**Activity**
Your answer should be the entries, repeated exactly.

<<<<

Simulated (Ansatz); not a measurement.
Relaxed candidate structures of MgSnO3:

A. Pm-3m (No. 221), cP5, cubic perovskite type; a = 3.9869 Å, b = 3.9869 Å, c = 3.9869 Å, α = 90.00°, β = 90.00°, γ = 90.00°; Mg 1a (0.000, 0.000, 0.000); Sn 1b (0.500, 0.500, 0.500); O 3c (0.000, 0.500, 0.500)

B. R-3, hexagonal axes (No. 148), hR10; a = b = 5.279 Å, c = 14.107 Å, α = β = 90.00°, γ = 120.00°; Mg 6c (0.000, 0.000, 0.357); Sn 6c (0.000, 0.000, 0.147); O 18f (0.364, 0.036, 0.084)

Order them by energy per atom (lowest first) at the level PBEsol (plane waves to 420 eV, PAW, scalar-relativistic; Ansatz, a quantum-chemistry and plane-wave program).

>>>>

**Your solution**
Simulated (Ansatz); not a measurement.
Relaxed candidate structures of MgSnO3:

A. Pm-3m (No. 221), cP5, cubic perovskite type; a = 3.9869 Å, b = 3.9869 Å, c = 3.9869 Å, α = 90.00°, β = 90.00°, γ = 90.00°; Mg 1a (0.000, 0.000, 0.000); Sn 1b (0.500, 0.500, 0.500); O 3c (0.000, 0.500, 0.500)

B. R-3, hexagonal axes (No. 148), hR10; a = b = 5.279 Å, c = 14.107 Å, α = β = 90.00°, γ = 120.00°; Mg 6c (0.000, 0.000, 0.357); Sn 6c (0.000, 0.000, 0.147); O 18f (0.364, 0.036, 0.084)

Order them by energy per atom (lowest first) at the level PBEsol (plane waves to 420 eV, PAW, scalar-relativistic; Ansatz, a quantum-chemistry and plane-wave program).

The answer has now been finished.